---------- DATASET RECORDS

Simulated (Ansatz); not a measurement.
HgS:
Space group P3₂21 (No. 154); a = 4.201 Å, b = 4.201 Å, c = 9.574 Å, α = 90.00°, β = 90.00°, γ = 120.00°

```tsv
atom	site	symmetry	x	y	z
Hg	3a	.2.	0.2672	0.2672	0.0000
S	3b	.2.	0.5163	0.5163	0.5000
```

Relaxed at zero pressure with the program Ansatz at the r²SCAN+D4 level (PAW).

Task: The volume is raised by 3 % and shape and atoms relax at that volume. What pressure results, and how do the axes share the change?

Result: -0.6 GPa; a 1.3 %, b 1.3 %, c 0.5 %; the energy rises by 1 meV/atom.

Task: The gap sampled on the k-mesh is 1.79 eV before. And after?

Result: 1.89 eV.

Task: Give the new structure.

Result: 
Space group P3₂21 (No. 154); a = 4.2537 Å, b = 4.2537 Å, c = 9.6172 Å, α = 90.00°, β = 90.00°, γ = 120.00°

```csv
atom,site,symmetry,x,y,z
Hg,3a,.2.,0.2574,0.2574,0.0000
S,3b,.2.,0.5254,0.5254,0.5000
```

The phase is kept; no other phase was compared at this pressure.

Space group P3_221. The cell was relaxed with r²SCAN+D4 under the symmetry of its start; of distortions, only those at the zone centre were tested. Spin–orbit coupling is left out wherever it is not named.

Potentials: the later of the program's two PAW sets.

--------------------

> _ASSIGNED TASK_
Every line of the material should come back unchanged.

> _REPLY_
Simulated (Ansatz); not a measurement.
HgS:
Space group P3₂21 (No. 154); a = 4.201 Å, b = 4.201 Å, c = 9.574 Å, α = 90.00°, β = 90.00°, γ = 120.00°

```tsv
atom	site	symmetry	x	y	z
Hg	3a	.2.	0.2672	0.2672	0.0000
S	3b	.2.	0.5163	0.5163	0.5000
```

Relaxed at zero pressure with the program Ansatz at the r²SCAN+D4 level (PAW).

Task: The volume is raised by 3 % and shape and atoms relax at that volume. What pressure results, and how do the axes share the change?

Result: -0.6 GPa; a 1.3 %, b 1.3 %, c 0.5 %; the energy rises by 1 meV/atom.

Task: The gap sampled on the k-mesh is 1.79 eV before. And after?

Result: 1.89 eV.

Task: Give the new structure.

Result: 
Space group P3₂21 (No. 154); a = 4.2537 Å, b = 4.2537 Å, c = 9.6172 Å, α = 90.00°, β = 90.00°, γ = 120.00°

```csv
atom,site,symmetry,x,y,z
Hg,3a,.2.,0.2574,0.2574,0.0000
S,3b,.2.,0.5254,0.5254,0.5000
```

The phase is kept; no other phase was compared at this pressure.

Space group P3_221. The cell was relaxed with r²SCAN+D4 under the symmetry of its start; of distortions, only those at the zone centre were tested. Spin–orbit coupling is left out wherever it is not named.

Potentials: the later of the program's two PAW sets.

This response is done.